- BRIEF: Reproduce the records exactly through the line with "atom 1 arranged?".

- PROVIDED RECORDS:
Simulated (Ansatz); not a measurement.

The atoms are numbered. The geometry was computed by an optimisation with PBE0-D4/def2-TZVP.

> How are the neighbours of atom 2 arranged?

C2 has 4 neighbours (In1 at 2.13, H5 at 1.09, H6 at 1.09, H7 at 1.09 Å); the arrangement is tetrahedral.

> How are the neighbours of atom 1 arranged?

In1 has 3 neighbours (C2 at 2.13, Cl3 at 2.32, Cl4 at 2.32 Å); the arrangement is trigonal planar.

- ANSWER SECTION:
Simulated (Ansatz); not a measurement.

The atoms are numbered. The geometry was computed by an optimisation with PBE0-D4/def2-TZVP.

> How are the neighbours of atom 2 arranged?

C2 has 4 neighbours (In1 at 2.13, H5 at 1.09, H6 at 1.09, H7 at 1.09 Å); the arrangement is tetrahedral.

> How are the neighbours of atom 1 arranged?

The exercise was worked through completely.